▸ **ACTIVITY**
Reproduce the data below line by line, from its first line to the line with "-0.03 | 170.91 |", both included, and nothing past that point.

▸ **DATASET ENTRIES**
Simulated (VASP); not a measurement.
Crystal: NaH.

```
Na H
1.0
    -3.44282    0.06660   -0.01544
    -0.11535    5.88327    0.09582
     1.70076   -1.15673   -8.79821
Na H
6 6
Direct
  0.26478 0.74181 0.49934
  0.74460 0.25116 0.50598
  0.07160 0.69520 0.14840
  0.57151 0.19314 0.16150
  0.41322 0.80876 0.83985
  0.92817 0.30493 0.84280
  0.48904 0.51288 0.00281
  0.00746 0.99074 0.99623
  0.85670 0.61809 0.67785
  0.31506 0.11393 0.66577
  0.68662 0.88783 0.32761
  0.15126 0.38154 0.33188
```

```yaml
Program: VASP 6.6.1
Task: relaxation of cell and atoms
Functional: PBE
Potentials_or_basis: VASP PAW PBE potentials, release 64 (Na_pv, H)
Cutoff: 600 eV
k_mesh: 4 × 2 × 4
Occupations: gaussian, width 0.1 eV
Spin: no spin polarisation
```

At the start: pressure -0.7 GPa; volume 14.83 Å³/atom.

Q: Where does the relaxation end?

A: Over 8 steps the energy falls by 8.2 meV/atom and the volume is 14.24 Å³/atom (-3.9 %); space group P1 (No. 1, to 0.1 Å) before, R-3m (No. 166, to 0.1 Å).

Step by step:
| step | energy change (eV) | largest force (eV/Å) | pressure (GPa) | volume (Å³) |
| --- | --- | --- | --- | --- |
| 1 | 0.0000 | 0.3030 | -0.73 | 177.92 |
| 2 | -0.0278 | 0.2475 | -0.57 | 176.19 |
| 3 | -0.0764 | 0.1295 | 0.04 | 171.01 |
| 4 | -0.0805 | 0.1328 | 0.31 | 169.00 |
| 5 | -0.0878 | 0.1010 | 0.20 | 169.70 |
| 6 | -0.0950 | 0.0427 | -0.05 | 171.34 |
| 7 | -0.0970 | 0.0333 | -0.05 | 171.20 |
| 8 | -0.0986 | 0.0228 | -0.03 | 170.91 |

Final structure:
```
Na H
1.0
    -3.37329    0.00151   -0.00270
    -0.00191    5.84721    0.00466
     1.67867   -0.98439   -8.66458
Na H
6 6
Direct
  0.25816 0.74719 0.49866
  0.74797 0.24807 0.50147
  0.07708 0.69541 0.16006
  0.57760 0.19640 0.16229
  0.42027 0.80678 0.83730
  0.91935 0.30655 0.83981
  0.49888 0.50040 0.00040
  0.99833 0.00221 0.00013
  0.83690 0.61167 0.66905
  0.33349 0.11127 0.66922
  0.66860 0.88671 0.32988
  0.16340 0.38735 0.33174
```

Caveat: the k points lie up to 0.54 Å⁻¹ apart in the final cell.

▸ **EXERCISE SOLUTION**
Simulated (VASP); not a measurement.
Crystal: NaH.

```
Na H
1.0
    -3.44282    0.06660   -0.01544
    -0.11535    5.88327    0.09582
     1.70076   -1.15673   -8.79821
Na H
6 6
Direct
  0.26478 0.74181 0.49934
  0.74460 0.25116 0.50598
  0.07160 0.69520 0.14840
  0.57151 0.19314 0.16150
  0.41322 0.80876 0.83985
  0.92817 0.30493 0.84280
  0.48904 0.51288 0.00281
  0.00746 0.99074 0.99623
  0.85670 0.61809 0.67785
  0.31506 0.11393 0.66577
  0.68662 0.88783 0.32761
  0.15126 0.38154 0.33188
```

```yaml
Program: VASP 6.6.1
Task: relaxation of cell and atoms
Functional: PBE
Potentials_or_basis: VASP PAW PBE potentials, release 64 (Na_pv, H)
Cutoff: 600 eV
k_mesh: 4 × 2 × 4
Occupations: gaussian, width 0.1 eV
Spin: no spin polarisation
```

At the start: pressure -0.7 GPa; volume 14.83 Å³/atom.

Q: Where does the relaxation end?

A: Over 8 steps the energy falls by 8.2 meV/atom and the volume is 14.24 Å³/atom (-3.9 %); space group P1 (No. 1, to 0.1 Å) before, R-3m (No. 166, to 0.1 Å).

Step by step:
| step | energy change (eV) | largest force (eV/Å) | pressure (GPa) | volume (Å³) |
| --- | --- | --- | --- | --- |
| 1 | 0.0000 | 0.3030 | -0.73 | 177.92 |
| 2 | -0.0278 | 0.2475 | -0.57 | 176.19 |
| 3 | -0.0764 | 0.1295 | 0.04 | 171.01 |
| 4 | -0.0805 | 0.1328 | 0.31 | 169.00 |
| 5 | -0.0878 | 0.1010 | 0.20 | 169.70 |
| 6 | -0.0950 | 0.0427 | -0.05 | 171.34 |
| 7 | -0.0970 | 0.0333 | -0.05 | 171.20 |
| 8 | -0.0986 | 0.0228 | -0.03 | 170.91 |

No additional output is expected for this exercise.